ENTRIES SUPPLIED:
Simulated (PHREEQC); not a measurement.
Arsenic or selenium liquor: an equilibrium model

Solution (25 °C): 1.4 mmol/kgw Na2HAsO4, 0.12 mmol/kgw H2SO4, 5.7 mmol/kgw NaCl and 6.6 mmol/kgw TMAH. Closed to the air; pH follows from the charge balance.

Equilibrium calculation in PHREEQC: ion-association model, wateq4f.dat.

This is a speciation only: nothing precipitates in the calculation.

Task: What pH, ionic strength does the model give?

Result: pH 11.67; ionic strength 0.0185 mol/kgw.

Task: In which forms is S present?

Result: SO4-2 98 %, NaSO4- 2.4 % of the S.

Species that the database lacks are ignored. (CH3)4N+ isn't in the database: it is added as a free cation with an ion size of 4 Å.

ASSIGNMENT:
Going back to the entries above, set down exactly the lines that begin at the one with "Result: pH 11.67;" and end at the one with "Result: SO4-2 98 %, NaSO4- 2.4 % of the S.", both included, and nothing else.

ANSWER SECTION:
Result: pH 11.67; ionic strength 0.0185 mol/kgw.

Task: In which forms is S present?

Result: SO4-2 98 %, NaSO4- 2.4 % of the S.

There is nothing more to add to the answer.